Content starts
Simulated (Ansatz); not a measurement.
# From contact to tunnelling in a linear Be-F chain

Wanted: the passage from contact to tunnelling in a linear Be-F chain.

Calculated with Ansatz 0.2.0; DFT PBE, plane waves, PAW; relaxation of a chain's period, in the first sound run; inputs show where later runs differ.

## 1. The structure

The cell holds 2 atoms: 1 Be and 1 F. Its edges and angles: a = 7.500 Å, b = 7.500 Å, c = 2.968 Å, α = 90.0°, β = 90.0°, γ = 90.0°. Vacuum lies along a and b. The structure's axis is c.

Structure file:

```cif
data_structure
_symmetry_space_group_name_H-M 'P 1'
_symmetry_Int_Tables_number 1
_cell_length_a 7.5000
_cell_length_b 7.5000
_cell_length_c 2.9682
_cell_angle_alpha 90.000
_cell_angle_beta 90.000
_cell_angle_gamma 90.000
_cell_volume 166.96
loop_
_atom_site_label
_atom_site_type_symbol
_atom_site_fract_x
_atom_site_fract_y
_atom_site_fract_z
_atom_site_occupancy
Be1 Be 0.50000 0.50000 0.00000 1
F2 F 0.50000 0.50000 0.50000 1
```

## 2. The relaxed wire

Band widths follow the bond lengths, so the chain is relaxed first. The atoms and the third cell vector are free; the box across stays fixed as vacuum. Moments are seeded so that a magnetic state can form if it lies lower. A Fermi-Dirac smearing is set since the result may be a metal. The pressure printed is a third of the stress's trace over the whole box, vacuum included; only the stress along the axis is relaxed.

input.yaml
Content ends

◆ TASK ITEM
Output the lines above verbatim and in full.

◆ REPLY
Simulated (Ansatz); not a measurement.
# From contact to tunnelling in a linear Be-F chain

Wanted: the passage from contact to tunnelling in a linear Be-F chain.

Calculated with Ansatz 0.2.0; DFT PBE, plane waves, PAW; relaxation of a chain's period, in the first sound run; inputs show where later runs differ.

## 1. The structure

The cell holds 2 atoms: 1 Be and 1 F. Its edges and angles: a = 7.500 Å, b = 7.500 Å, c = 2.968 Å, α = 90.0°, β = 90.0°, γ = 90.0°. Vacuum lies along a and b. The structure's axis is c.

Structure file:

```cif
data_structure
_symmetry_space_group_name_H-M 'P 1'
_symmetry_Int_Tables_number 1
_cell_length_a 7.5000
_cell_length_b 7.5000
_cell_length_c 2.9682
_cell_angle_alpha 90.000
_cell_angle_beta 90.000
_cell_angle_gamma 90.000
_cell_volume 166.96
loop_
_atom_site_label
_atom_site_type_symbol
_atom_site_fract_x
_atom_site_fract_y
_atom_site_fract_z
_atom_site_occupancy
Be1 Be 0.50000 0.50000 0.00000 1
F2 F 0.50000 0.50000 0.50000 1
```

## 2. The relaxed wire

Band widths follow the bond lengths, so the chain is relaxed first. The atoms and the third cell vector are free; the box across stays fixed as vacuum. Moments are seeded so that a magnetic state can form if it lies lower. A Fermi-Dirac smearing is set since the result may be a metal. The pressure printed is a third of the stress's trace over the whole box, vacuum included; only the stress along the axis is relaxed.

input.yaml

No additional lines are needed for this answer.